SUPPLIED ENTRIES:
»»

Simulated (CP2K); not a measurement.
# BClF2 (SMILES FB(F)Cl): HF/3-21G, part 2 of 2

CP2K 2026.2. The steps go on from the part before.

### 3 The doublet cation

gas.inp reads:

««

WORK REQUEST: Produce a verbatim transcription of the entries above.

ANSWER SECTION:
Simulated (CP2K); not a measurement.
# BClF2 (SMILES FB(F)Cl): HF/3-21G, part 2 of 2

CP2K 2026.2. The steps go on from the part before.

### 3 The doublet cation

gas.inp reads:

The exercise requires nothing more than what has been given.